## [Data shown]
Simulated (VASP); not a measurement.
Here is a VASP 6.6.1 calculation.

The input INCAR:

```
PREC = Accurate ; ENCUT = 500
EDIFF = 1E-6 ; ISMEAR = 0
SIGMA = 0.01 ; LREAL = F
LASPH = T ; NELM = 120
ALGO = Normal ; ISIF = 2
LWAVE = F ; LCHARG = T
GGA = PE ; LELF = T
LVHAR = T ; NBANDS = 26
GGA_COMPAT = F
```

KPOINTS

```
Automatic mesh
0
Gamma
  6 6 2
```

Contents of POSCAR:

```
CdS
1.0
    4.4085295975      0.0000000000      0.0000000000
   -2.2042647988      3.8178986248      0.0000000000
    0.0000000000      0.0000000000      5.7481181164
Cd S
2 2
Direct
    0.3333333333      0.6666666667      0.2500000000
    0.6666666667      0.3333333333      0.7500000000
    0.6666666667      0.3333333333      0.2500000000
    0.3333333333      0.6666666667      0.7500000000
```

## [Task item]
Extract the complete listing verbatim.

## [Exercise response]
Simulated (VASP); not a measurement.
Here is a VASP 6.6.1 calculation.

The input INCAR:

```
PREC = Accurate ; ENCUT = 500
EDIFF = 1E-6 ; ISMEAR = 0
SIGMA = 0.01 ; LREAL = F
LASPH = T ; NELM = 120
ALGO = Normal ; ISIF = 2
LWAVE = F ; LCHARG = T
GGA = PE ; LELF = T
LVHAR = T ; NBANDS = 26
GGA_COMPAT = F
```

KPOINTS

```
Automatic mesh
0
Gamma
  6 6 2
```

Contents of POSCAR:

```
CdS
1.0
    4.4085295975      0.0000000000      0.0000000000
   -2.2042647988      3.8178986248      0.0000000000
    0.0000000000      0.0000000000      5.7481181164
Cd S
2 2
Direct
    0.3333333333      0.6666666667      0.2500000000
    0.6666666667      0.3333333333      0.7500000000
    0.6666666667      0.3333333333      0.2500000000
    0.3333333333      0.6666666667      0.7500000000
```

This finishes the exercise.